###
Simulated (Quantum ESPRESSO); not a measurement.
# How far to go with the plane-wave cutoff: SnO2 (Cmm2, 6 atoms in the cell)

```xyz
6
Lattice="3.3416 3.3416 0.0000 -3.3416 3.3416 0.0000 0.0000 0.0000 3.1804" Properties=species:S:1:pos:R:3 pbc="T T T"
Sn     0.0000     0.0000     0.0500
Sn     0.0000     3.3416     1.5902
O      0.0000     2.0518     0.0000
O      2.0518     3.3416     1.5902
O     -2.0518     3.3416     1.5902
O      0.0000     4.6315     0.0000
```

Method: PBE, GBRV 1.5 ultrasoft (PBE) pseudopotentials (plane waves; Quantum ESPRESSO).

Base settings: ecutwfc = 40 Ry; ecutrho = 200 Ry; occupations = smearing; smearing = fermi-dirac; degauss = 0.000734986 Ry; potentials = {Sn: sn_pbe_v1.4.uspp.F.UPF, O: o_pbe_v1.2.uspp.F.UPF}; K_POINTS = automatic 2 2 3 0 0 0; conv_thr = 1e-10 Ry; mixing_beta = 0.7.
###

*Brief:* One exact transcript of the whole listing is the expected answer.

*Result:*
Simulated (Quantum ESPRESSO); not a measurement.
# How far to go with the plane-wave cutoff: SnO2 (Cmm2, 6 atoms in the cell)

```xyz
6
Lattice="3.3416 3.3416 0.0000 -3.3416 3.3416 0.0000 0.0000 0.0000 3.1804" Properties=species:S:1:pos:R:3 pbc="T T T"
Sn     0.0000     0.0000     0.0500
Sn     0.0000     3.3416     1.5902
O      0.0000     2.0518     0.0000
O      2.0518     3.3416     1.5902
O     -2.0518     3.3416     1.5902
O      0.0000     4.6315     0.0000
```

Method: PBE, GBRV 1.5 ultrasoft (PBE) pseudopotentials (plane waves; Quantum ESPRESSO).

Base settings: ecutwfc = 40 Ry; ecutrho = 200 Ry; occupations = smearing; smearing = fermi-dirac; degauss = 0.000734986 Ry; potentials = {Sn: sn_pbe_v1.4.uspp.F.UPF, O: o_pbe_v1.2.uspp.F.UPF}; K_POINTS = automatic 2 2 3 0 0 0; conv_thr = 1e-10 Ry; mixing_beta = 0.7.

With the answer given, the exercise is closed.